#####

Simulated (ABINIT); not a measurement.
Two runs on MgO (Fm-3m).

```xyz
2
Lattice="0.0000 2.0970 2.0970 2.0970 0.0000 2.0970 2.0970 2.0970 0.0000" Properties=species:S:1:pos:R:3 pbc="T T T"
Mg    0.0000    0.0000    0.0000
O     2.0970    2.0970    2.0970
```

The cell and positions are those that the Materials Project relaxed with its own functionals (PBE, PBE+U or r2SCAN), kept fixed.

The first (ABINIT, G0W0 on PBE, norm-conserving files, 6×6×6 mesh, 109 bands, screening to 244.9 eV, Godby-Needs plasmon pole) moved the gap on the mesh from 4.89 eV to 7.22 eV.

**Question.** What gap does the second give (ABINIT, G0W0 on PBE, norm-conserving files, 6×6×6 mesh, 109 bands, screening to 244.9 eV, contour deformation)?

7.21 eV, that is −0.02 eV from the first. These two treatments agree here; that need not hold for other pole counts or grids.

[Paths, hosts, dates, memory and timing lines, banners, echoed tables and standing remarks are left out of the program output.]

#####

Activity. The full set of entries must be printed again without any alteration.

Reply.
Simulated (ABINIT); not a measurement.
Two runs on MgO (Fm-3m).

```xyz
2
Lattice="0.0000 2.0970 2.0970 2.0970 0.0000 2.0970 2.0970 2.0970 0.0000" Properties=species:S:1:pos:R:3 pbc="T T T"
Mg    0.0000    0.0000    0.0000
O     2.0970    2.0970    2.0970
```

The cell and positions are those that the Materials Project relaxed with its own functionals (PBE, PBE+U or r2SCAN), kept fixed.

The first (ABINIT, G0W0 on PBE, norm-conserving files, 6×6×6 mesh, 109 bands, screening to 244.9 eV, Godby-Needs plasmon pole) moved the gap on the mesh from 4.89 eV to 7.22 eV.

**Question.** What gap does the second give (ABINIT, G0W0 on PBE, norm-conserving files, 6×6×6 mesh, 109 bands, screening to 244.9 eV, contour deformation)?

7.21 eV, that is −0.02 eV from the first. These two treatments agree here; that need not hold for other pole counts or grids.

[Paths, hosts, dates, memory and timing lines, banners, echoed tables and standing remarks are left out of the program output.]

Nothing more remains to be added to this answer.